== Data section ==
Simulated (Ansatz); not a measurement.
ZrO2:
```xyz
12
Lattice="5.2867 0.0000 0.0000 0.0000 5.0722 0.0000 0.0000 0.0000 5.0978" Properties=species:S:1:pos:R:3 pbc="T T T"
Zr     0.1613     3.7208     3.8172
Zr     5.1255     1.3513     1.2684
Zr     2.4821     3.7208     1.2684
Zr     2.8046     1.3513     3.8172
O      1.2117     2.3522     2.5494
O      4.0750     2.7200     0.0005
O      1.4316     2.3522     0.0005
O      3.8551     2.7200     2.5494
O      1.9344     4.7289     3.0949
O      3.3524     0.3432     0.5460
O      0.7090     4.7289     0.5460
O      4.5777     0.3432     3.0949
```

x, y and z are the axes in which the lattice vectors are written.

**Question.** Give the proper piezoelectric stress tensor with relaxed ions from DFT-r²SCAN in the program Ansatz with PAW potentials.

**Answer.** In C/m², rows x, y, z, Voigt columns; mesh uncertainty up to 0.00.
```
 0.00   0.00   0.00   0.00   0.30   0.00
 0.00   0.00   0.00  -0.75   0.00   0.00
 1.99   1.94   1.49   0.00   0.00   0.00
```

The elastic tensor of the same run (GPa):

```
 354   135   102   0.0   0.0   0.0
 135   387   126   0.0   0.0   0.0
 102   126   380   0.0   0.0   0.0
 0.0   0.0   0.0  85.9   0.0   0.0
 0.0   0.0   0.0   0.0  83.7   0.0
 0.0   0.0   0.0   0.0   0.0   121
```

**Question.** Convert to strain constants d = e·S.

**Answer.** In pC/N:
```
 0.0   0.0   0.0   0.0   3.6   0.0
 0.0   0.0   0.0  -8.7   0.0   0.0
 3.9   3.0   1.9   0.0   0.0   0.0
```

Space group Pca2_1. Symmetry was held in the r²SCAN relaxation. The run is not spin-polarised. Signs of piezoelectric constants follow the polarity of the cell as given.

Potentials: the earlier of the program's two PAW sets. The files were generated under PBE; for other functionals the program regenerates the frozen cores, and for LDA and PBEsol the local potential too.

== Assigned task ==
The entries above hold the needed span. Transcribe exactly the lines from the one with "constants d = e·S." to the one with "Space group Pca2_1.", both included.

== Result ==
**Question.** Convert to strain constants d = e·S.

**Answer.** In pC/N:
```
 0.0   0.0   0.0   0.0   3.6   0.0
 0.0   0.0   0.0  -8.7   0.0   0.0
 3.9   3.0   1.9   0.0   0.0   0.0
```

Space group Pca2_1. Symmetry was held in the r²SCAN relaxation. The run is not spin-polarised. Signs of piezoelectric constants follow the polarity of the cell as given.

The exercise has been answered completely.